# [Activity]
Your task is to reproduce exactly the lines that run from the beginning of the data through the line where "Quantum ESPRESSO 7.5;" appears.

── Entries shown ──

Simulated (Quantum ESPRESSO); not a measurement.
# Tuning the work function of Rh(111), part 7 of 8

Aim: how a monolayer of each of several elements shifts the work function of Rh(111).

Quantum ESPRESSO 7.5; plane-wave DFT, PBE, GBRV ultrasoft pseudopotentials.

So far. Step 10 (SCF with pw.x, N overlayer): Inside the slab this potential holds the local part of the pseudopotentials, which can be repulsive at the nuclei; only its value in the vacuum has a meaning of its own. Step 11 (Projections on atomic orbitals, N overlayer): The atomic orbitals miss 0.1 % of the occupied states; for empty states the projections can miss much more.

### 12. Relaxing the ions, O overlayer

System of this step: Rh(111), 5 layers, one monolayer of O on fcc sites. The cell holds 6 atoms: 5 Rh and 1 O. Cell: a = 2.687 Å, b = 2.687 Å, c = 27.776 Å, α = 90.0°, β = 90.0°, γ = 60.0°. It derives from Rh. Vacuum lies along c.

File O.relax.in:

───

# [Your solution]
Simulated (Quantum ESPRESSO); not a measurement.
# Tuning the work function of Rh(111), part 7 of 8

Aim: how a monolayer of each of several elements shifts the work function of Rh(111).

Quantum ESPRESSO 7.5; plane-wave DFT, PBE, GBRV ultrasoft pseudopotentials.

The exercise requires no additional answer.